» **MATERIAL PROVIDED**
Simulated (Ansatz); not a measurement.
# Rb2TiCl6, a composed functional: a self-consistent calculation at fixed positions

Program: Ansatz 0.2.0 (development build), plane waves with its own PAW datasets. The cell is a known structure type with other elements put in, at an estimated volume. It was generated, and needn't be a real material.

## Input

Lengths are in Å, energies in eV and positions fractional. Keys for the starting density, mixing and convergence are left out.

» **WORK REQUEST**
The lines from the top of the data above down to the line containing "# Rb2TiCl6, a" are to be copied exactly; no other line should appear.

» **EXPECTED ANSWER**
Simulated (Ansatz); not a measurement.
# Rb2TiCl6, a composed functional: a self-consistent calculation at fixed positions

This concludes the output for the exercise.